^^^^

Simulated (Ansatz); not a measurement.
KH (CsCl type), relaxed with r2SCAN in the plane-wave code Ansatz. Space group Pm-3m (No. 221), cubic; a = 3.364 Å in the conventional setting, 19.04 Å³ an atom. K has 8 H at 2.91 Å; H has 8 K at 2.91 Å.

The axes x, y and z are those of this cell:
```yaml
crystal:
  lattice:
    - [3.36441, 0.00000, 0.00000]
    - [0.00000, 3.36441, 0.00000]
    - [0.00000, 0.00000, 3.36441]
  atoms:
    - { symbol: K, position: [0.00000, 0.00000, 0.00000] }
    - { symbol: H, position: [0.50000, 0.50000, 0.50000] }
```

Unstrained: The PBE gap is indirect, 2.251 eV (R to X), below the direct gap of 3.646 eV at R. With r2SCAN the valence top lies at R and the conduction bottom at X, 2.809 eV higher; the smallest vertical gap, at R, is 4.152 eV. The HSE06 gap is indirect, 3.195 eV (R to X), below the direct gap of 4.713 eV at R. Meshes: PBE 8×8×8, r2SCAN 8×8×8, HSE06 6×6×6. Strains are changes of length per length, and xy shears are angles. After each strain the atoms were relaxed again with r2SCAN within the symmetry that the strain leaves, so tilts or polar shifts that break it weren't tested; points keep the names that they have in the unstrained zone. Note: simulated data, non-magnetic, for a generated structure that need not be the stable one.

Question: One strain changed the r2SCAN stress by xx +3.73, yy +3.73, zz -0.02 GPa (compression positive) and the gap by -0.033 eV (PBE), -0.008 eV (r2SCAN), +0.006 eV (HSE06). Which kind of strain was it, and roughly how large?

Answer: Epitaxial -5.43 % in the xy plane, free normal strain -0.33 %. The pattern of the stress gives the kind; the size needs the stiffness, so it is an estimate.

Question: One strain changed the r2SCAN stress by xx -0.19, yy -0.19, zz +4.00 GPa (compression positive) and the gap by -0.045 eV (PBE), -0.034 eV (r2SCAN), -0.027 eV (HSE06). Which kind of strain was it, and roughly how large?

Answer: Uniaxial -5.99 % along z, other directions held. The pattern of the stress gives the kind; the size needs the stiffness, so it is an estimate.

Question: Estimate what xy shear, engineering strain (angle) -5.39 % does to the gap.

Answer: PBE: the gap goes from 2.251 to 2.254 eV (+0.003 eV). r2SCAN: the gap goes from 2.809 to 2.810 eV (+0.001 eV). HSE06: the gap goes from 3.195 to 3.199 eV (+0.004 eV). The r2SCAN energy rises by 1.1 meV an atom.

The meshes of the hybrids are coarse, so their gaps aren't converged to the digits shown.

^^^^

Above are the records; copy exactly the lines from the line with "Answer: Uniaxial -5.99" through the line with "Answer: PBE: the", both included.

• [ANSWER SECTION]:
Answer: Uniaxial -5.99 % along z, other directions held. The pattern of the stress gives the kind; the size needs the stiffness, so it is an estimate.

Question: Estimate what xy shear, engineering strain (angle) -5.39 % does to the gap.

Answer: PBE: the gap goes from 2.251 to 2.254 eV (+0.003 eV). r2SCAN: the gap goes from 2.809 to 2.810 eV (+0.001 eV). HSE06: the gap goes from 3.195 to 3.199 eV (+0.004 eV). The r2SCAN energy rises by 1.1 meV an atom.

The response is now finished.